* **WORK ORDER**:
Return only the lines of the listing below that run from the line with "# Li₂MnBr₄: which moments are parallel?" through the line with "Li₂MnBr₄, orthorhombic, space", both ends included, exactly as written.

[Start of section]

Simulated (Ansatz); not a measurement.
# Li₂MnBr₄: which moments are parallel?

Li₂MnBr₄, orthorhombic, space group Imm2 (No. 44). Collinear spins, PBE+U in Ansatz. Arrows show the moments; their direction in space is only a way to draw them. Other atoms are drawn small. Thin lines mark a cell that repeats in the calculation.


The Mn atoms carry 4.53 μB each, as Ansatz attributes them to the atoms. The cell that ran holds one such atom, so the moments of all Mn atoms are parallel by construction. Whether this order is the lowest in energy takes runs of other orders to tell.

[End of section]

* **TASK RESULT**:
# Li₂MnBr₄: which moments are parallel?

Li₂MnBr₄, orthorhombic, space group Imm2 (No. 44). Collinear spins, PBE+U in Ansatz. Arrows show the moments; their direction in space is only a way to draw them. Other atoms are drawn small. Thin lines mark a cell that repeats in the calculation.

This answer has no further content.